^^^^^^^^^^^^^^^^
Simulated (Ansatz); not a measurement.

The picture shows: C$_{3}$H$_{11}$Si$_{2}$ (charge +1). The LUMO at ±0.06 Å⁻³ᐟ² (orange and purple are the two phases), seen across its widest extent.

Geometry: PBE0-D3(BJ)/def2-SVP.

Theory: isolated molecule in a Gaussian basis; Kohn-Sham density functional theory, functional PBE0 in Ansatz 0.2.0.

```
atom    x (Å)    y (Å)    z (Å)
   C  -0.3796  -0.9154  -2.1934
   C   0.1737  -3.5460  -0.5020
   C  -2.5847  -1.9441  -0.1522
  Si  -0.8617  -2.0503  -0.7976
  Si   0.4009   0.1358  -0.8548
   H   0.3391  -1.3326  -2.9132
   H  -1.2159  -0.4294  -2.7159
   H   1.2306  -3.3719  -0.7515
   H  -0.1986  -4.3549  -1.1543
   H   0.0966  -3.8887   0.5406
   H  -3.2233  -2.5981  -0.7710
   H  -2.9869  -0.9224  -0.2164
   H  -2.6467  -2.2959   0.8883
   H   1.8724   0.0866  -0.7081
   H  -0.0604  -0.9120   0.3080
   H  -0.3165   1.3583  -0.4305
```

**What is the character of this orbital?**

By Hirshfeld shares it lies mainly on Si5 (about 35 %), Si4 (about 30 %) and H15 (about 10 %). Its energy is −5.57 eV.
^^^^^^^^^^^^^^^^

Extract, please, the lines from the start of the entries above through the one with "of this orbital?**", both included, reproducing each exactly and adding nothing.

RESPONSE →
Simulated (Ansatz); not a measurement.

The picture shows: C$_{3}$H$_{11}$Si$_{2}$ (charge +1). The LUMO at ±0.06 Å⁻³ᐟ² (orange and purple are the two phases), seen across its widest extent.

Geometry: PBE0-D3(BJ)/def2-SVP.

Theory: isolated molecule in a Gaussian basis; Kohn-Sham density functional theory, functional PBE0 in Ansatz 0.2.0.

```
atom    x (Å)    y (Å)    z (Å)
   C  -0.3796  -0.9154  -2.1934
   C   0.1737  -3.5460  -0.5020
   C  -2.5847  -1.9441  -0.1522
  Si  -0.8617  -2.0503  -0.7976
  Si   0.4009   0.1358  -0.8548
   H   0.3391  -1.3326  -2.9132
   H  -1.2159  -0.4294  -2.7159
   H   1.2306  -3.3719  -0.7515
   H  -0.1986  -4.3549  -1.1543
   H   0.0966  -3.8887   0.5406
   H  -3.2233  -2.5981  -0.7710
   H  -2.9869  -0.9224  -0.2164
   H  -2.6467  -2.2959   0.8883
   H   1.8724   0.0866  -0.7081
   H  -0.0604  -0.9120   0.3080
   H  -0.3165   1.3583  -0.4305
```

**What is the character of this orbital?**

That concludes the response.